Even if a line seems odd, print it as it is, and include every record.

[DATASET RECORDS]:
══════

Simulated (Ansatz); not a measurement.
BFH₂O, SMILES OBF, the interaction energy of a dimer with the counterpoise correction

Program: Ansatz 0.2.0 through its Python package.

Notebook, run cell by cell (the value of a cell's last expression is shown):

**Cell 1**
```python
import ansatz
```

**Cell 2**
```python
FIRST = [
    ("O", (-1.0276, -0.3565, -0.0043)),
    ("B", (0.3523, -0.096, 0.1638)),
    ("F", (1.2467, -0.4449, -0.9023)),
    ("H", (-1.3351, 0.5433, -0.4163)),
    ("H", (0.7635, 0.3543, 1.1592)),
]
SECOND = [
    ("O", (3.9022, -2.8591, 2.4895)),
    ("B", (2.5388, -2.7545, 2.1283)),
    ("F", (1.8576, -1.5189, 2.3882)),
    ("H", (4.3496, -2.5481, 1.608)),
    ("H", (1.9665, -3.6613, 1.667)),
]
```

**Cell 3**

══════

[ANSWER SECTION]:
Simulated (Ansatz); not a measurement.
BFH₂O, SMILES OBF, the interaction energy of a dimer with the counterpoise correction

Program: Ansatz 0.2.0 through its Python package.

Notebook, run cell by cell (the value of a cell's last expression is shown):

**Cell 1**
```python
import ansatz
```

**Cell 2**
```python
FIRST = [
    ("O", (-1.0276, -0.3565, -0.0043)),
    ("B", (0.3523, -0.096, 0.1638)),
    ("F", (1.2467, -0.4449, -0.9023)),
    ("H", (-1.3351, 0.5433, -0.4163)),
    ("H", (0.7635, 0.3543, 1.1592)),
]
SECOND = [
    ("O", (3.9022, -2.8591, 2.4895)),
    ("B", (2.5388, -2.7545, 2.1283)),
    ("F", (1.8576, -1.5189, 2.3882)),
    ("H", (4.3496, -2.5481, 1.608)),
    ("H", (1.9665, -3.6613, 1.667)),
]
```

**Cell 3**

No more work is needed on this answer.